+++

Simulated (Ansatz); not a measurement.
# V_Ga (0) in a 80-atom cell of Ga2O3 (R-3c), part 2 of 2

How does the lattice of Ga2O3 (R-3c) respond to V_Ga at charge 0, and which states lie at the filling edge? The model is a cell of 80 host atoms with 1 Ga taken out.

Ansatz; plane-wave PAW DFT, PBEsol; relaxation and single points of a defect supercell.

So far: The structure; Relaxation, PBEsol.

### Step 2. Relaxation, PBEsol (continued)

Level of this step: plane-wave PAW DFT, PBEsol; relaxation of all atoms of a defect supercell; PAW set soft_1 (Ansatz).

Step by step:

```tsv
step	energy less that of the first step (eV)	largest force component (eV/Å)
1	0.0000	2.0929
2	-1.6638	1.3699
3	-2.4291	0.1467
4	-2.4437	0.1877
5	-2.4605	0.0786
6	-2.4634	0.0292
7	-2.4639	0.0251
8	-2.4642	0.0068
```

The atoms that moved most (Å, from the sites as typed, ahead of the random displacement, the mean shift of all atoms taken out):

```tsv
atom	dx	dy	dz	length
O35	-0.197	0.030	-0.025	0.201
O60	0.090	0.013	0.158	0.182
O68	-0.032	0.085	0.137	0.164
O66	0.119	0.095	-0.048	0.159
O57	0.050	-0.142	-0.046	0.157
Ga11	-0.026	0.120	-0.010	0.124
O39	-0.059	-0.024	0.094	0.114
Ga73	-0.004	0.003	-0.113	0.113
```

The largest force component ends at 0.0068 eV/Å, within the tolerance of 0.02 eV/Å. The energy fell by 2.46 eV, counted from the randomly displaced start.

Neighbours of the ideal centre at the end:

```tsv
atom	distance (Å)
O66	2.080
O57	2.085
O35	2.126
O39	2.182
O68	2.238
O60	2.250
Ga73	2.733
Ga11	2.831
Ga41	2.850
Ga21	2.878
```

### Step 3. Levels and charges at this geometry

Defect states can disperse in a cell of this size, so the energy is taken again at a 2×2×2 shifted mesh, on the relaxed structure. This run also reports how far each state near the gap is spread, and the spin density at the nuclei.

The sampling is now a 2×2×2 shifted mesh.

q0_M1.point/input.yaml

+++

**ACTION ITEM**
Could you return exactly the lines above from the line with "The atoms that" to the line with "The largest force", both included, and nothing else?

**TASK OUTPUT**
The atoms that moved most (Å, from the sites as typed, ahead of the random displacement, the mean shift of all atoms taken out):

```tsv
atom	dx	dy	dz	length
O35	-0.197	0.030	-0.025	0.201
O60	0.090	0.013	0.158	0.182
O68	-0.032	0.085	0.137	0.164
O66	0.119	0.095	-0.048	0.159
O57	0.050	-0.142	-0.046	0.157
Ga11	-0.026	0.120	-0.010	0.124
O39	-0.059	-0.024	0.094	0.114
Ga73	-0.004	0.003	-0.113	0.113
```

The largest force component ends at 0.0068 eV/Å, within the tolerance of 0.02 eV/Å. The energy fell by 2.46 eV, counted from the randomly displaced start.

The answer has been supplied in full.